» **Work item**
Lines from the beginning of the data below through the one containing "Cell as given: a" are to be printed exactly as they appear.

» **Provided data**
-=-=-=-=-
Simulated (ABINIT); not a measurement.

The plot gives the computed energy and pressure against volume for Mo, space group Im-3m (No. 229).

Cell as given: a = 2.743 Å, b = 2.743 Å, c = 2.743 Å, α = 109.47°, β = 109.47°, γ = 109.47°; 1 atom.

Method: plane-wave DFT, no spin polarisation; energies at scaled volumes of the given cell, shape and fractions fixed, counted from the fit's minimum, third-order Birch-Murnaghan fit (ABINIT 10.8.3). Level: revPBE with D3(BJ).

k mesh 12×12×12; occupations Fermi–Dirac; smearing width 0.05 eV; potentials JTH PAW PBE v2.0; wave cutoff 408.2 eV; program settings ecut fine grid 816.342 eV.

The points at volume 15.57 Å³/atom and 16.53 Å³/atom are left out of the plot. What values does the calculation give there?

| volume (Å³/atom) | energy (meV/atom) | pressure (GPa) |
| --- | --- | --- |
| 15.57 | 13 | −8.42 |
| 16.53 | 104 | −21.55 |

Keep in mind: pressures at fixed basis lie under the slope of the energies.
-=-=-=-=-

» **Exercise solution**
Simulated (ABINIT); not a measurement.

The plot gives the computed energy and pressure against volume for Mo, space group Im-3m (No. 229).

Cell as given: a = 2.743 Å, b = 2.743 Å, c = 2.743 Å, α = 109.47°, β = 109.47°, γ = 109.47°; 1 atom.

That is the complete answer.